◆ DATASET ◆
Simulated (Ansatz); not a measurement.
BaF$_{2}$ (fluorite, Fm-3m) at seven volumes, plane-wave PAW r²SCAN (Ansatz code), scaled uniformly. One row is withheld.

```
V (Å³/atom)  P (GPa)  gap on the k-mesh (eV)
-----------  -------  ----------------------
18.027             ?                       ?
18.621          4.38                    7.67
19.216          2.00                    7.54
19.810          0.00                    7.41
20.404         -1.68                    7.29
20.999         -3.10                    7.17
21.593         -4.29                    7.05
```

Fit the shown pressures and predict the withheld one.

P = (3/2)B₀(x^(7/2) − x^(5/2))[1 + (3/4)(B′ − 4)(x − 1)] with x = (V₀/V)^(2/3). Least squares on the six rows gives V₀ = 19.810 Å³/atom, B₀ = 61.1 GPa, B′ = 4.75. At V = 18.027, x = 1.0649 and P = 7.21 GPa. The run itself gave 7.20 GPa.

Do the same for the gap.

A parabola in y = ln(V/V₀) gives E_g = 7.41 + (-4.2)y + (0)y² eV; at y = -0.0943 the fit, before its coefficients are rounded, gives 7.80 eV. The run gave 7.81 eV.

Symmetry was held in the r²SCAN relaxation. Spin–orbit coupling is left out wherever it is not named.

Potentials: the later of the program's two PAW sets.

◆ REQUIREMENT ◆
Give back exactly what runs from the first line of the listing above to the line that contains "Symmetry was held", keeping both end lines.

◆ TASK SOLUTION ◆
Simulated (Ansatz); not a measurement.
BaF$_{2}$ (fluorite, Fm-3m) at seven volumes, plane-wave PAW r²SCAN (Ansatz code), scaled uniformly. One row is withheld.

```
V (Å³/atom)  P (GPa)  gap on the k-mesh (eV)
-----------  -------  ----------------------
18.027             ?                       ?
18.621          4.38                    7.67
19.216          2.00                    7.54
19.810          0.00                    7.41
20.404         -1.68                    7.29
20.999         -3.10                    7.17
21.593         -4.29                    7.05
```

Fit the shown pressures and predict the withheld one.

P = (3/2)B₀(x^(7/2) − x^(5/2))[1 + (3/4)(B′ − 4)(x − 1)] with x = (V₀/V)^(2/3). Least squares on the six rows gives V₀ = 19.810 Å³/atom, B₀ = 61.1 GPa, B′ = 4.75. At V = 18.027, x = 1.0649 and P = 7.21 GPa. The run itself gave 7.20 GPa.

Do the same for the gap.

A parabola in y = ln(V/V₀) gives E_g = 7.41 + (-4.2)y + (0)y² eV; at y = -0.0943 the fit, before its coefficients are rounded, gives 7.80 eV. The run gave 7.81 eV.

Symmetry was held in the r²SCAN relaxation. Spin–orbit coupling is left out wherever it is not named.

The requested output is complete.